In the records below, the line with "- Pressure (mean" opens the range and the line with "- Mean in-plane" closes it; print that range exactly and nothing else.

▬▬▬

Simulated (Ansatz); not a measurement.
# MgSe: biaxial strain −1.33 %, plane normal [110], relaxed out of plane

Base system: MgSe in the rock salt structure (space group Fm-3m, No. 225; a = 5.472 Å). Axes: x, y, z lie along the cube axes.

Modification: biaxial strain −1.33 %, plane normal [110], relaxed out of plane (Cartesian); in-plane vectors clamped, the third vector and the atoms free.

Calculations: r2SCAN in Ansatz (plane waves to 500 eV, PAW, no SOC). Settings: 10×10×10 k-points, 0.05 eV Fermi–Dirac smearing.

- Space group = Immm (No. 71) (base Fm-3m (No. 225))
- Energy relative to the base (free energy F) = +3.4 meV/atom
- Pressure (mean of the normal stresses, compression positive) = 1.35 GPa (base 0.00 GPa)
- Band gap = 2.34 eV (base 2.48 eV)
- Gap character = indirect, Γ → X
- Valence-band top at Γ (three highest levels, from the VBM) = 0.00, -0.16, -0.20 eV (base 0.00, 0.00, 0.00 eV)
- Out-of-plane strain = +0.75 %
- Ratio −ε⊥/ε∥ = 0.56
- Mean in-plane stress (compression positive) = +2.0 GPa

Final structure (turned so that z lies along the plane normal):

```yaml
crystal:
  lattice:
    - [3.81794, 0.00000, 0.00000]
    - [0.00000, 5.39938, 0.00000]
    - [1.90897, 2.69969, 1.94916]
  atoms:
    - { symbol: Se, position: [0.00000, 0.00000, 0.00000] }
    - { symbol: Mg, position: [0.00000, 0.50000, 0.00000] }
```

▬▬▬

* [Problem solution]:
- Pressure (mean of the normal stresses, compression positive) = 1.35 GPa (base 0.00 GPa)
- Band gap = 2.34 eV (base 2.48 eV)
- Gap character = indirect, Γ → X
- Valence-band top at Γ (three highest levels, from the VBM) = 0.00, -0.16, -0.20 eV (base 0.00, 0.00, 0.00 eV)
- Out-of-plane strain = +0.75 %
- Ratio −ε⊥/ε∥ = 0.56
- Mean in-plane stress (compression positive) = +2.0 GPa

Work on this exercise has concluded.